*** Extracted material ***

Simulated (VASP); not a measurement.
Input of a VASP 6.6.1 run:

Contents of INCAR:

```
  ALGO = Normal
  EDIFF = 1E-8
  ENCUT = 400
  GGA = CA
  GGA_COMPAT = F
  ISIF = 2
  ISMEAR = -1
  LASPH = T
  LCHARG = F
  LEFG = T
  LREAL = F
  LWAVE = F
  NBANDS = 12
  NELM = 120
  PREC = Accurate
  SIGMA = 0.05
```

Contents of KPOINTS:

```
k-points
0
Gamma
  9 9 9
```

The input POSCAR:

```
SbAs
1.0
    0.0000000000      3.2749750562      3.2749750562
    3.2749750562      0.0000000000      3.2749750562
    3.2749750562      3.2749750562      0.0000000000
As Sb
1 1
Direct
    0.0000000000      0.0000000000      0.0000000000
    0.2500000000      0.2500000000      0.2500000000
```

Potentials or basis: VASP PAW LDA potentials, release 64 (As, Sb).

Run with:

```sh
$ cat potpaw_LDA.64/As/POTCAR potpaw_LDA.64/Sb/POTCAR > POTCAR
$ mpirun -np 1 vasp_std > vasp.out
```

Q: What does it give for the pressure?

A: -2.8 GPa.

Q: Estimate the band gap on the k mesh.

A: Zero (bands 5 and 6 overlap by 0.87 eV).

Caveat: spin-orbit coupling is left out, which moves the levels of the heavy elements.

***

Set down exactly the lines above that run from the start of the listing to the line with "A: Zero (bands 5 and 6 overlap by 0.87 eV).". Leave out every later line.

Simulated (VASP); not a measurement.
Input of a VASP 6.6.1 run:

Contents of INCAR:

```
  ALGO = Normal
  EDIFF = 1E-8
  ENCUT = 400
  GGA = CA
  GGA_COMPAT = F
  ISIF = 2
  ISMEAR = -1
  LASPH = T
  LCHARG = F
  LEFG = T
  LREAL = F
  LWAVE = F
  NBANDS = 12
  NELM = 120
  PREC = Accurate
  SIGMA = 0.05
```

Contents of KPOINTS:

```
k-points
0
Gamma
  9 9 9
```

The input POSCAR:

```
SbAs
1.0
    0.0000000000      3.2749750562      3.2749750562
    3.2749750562      0.0000000000      3.2749750562
    3.2749750562      3.2749750562      0.0000000000
As Sb
1 1
Direct
    0.0000000000      0.0000000000      0.0000000000
    0.2500000000      0.2500000000      0.2500000000
```

Potentials or basis: VASP PAW LDA potentials, release 64 (As, Sb).

Run with:

```sh
$ cat potpaw_LDA.64/As/POTCAR potpaw_LDA.64/Sb/POTCAR > POTCAR
$ mpirun -np 1 vasp_std > vasp.out
```

Q: What does it give for the pressure?

A: -2.8 GPa.

Q: Estimate the band gap on the k mesh.

A: Zero (bands 5 and 6 overlap by 0.87 eV).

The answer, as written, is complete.